Required action: Produce an exact copy of the lines below, starting at the first and ending with the line containing "- Spin: not polarised".

Listed records:
────────
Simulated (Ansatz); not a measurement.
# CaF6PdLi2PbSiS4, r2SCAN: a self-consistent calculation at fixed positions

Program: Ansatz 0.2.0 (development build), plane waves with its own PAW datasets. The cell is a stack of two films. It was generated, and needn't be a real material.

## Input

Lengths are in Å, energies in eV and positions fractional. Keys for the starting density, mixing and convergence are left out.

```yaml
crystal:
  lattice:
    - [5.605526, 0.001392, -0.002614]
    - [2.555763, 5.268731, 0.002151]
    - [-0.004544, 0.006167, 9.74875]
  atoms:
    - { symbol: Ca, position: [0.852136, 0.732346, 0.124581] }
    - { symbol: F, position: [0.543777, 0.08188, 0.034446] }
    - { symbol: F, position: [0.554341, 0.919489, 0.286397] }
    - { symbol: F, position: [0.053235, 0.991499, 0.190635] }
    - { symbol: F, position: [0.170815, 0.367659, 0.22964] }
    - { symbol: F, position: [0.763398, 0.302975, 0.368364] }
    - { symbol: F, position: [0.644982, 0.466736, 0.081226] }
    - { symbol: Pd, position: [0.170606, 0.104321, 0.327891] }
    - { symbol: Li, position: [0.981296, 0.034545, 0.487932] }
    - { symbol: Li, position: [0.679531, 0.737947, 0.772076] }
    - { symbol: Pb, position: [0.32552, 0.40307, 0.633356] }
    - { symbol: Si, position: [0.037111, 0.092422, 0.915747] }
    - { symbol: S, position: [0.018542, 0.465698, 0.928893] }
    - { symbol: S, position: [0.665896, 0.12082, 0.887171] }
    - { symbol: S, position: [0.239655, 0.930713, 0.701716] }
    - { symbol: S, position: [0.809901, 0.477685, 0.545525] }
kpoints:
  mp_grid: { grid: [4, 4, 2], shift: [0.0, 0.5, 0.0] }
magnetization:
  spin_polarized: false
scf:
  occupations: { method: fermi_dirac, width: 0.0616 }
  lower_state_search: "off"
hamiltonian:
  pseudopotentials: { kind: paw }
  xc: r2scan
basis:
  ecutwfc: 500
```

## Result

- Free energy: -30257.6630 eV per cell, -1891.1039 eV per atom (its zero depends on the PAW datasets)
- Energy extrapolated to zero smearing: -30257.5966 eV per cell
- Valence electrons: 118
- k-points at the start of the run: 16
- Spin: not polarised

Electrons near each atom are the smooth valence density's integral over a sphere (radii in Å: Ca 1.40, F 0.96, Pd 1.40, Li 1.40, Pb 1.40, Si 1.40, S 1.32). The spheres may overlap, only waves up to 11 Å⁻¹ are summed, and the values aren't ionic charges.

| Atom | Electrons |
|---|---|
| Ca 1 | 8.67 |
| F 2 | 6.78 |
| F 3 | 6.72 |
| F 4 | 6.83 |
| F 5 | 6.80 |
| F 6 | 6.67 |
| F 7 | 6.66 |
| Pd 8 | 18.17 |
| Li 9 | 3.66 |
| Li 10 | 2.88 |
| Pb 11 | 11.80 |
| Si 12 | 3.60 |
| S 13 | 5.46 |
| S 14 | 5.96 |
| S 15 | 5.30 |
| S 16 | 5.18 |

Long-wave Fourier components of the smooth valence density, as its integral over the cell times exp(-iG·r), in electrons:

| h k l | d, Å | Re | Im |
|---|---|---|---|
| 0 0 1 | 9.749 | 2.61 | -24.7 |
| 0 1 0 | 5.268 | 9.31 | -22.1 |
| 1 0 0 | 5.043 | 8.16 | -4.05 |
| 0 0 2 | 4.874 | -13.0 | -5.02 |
────────

Your response:
Simulated (Ansatz); not a measurement.
# CaF6PdLi2PbSiS4, r2SCAN: a self-consistent calculation at fixed positions

Program: Ansatz 0.2.0 (development build), plane waves with its own PAW datasets. The cell is a stack of two films. It was generated, and needn't be a real material.

## Input

Lengths are in Å, energies in eV and positions fractional. Keys for the starting density, mixing and convergence are left out.

```yaml
crystal:
  lattice:
    - [5.605526, 0.001392, -0.002614]
    - [2.555763, 5.268731, 0.002151]
    - [-0.004544, 0.006167, 9.74875]
  atoms:
    - { symbol: Ca, position: [0.852136, 0.732346, 0.124581] }
    - { symbol: F, position: [0.543777, 0.08188, 0.034446] }
    - { symbol: F, position: [0.554341, 0.919489, 0.286397] }
    - { symbol: F, position: [0.053235, 0.991499, 0.190635] }
    - { symbol: F, position: [0.170815, 0.367659, 0.22964] }
    - { symbol: F, position: [0.763398, 0.302975, 0.368364] }
    - { symbol: F, position: [0.644982, 0.466736, 0.081226] }
    - { symbol: Pd, position: [0.170606, 0.104321, 0.327891] }
    - { symbol: Li, position: [0.981296, 0.034545, 0.487932] }
    - { symbol: Li, position: [0.679531, 0.737947, 0.772076] }
    - { symbol: Pb, position: [0.32552, 0.40307, 0.633356] }
    - { symbol: Si, position: [0.037111, 0.092422, 0.915747] }
    - { symbol: S, position: [0.018542, 0.465698, 0.928893] }
    - { symbol: S, position: [0.665896, 0.12082, 0.887171] }
    - { symbol: S, position: [0.239655, 0.930713, 0.701716] }
    - { symbol: S, position: [0.809901, 0.477685, 0.545525] }
kpoints:
  mp_grid: { grid: [4, 4, 2], shift: [0.0, 0.5, 0.0] }
magnetization:
  spin_polarized: false
scf:
  occupations: { method: fermi_dirac, width: 0.0616 }
  lower_state_search: "off"
hamiltonian:
  pseudopotentials: { kind: paw }
  xc: r2scan
basis:
  ecutwfc: 500
```

## Result

- Free energy: -30257.6630 eV per cell, -1891.1039 eV per atom (its zero depends on the PAW datasets)
- Energy extrapolated to zero smearing: -30257.5966 eV per cell
- Valence electrons: 118
- k-points at the start of the run: 16
- Spin: not polarised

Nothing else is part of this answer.